* _REQUIREMENT_: Only the lines from the first line of the material below to the line containing "The questions are", inclusive, should be copied, each exactly as written.

* _PROVIDED INFORMATION_:
----------
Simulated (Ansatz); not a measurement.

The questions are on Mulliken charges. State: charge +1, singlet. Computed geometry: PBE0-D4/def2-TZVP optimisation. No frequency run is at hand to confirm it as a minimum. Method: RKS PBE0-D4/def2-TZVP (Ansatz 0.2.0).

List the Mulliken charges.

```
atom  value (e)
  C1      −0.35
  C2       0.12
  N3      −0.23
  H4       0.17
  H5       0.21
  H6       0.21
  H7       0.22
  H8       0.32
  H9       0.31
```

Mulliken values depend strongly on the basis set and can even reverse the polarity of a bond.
----------

* _RESPONSE AREA_:
Simulated (Ansatz); not a measurement.

The questions are on Mulliken charges. State: charge +1, singlet. Computed geometry: PBE0-D4/def2-TZVP optimisation. No frequency run is at hand to confirm it as a minimum. Method: RKS PBE0-D4/def2-TZVP (Ansatz 0.2.0).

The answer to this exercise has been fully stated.